── Information
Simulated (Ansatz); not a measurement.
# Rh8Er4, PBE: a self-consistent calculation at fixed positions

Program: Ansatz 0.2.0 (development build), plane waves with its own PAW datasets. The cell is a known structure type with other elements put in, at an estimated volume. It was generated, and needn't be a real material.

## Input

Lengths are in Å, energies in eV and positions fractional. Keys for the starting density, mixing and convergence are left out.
────

Task item:
Every entry is to be repeated exactly as it stands.

Worked solution:
Simulated (Ansatz); not a measurement.
# Rh8Er4, PBE: a self-consistent calculation at fixed positions

Program: Ansatz 0.2.0 (development build), plane waves with its own PAW datasets. The cell is a known structure type with other elements put in, at an estimated volume. It was generated, and needn't be a real material.

## Input

Lengths are in Å, energies in eV and positions fractional. Keys for the starting density, mixing and convergence are left out.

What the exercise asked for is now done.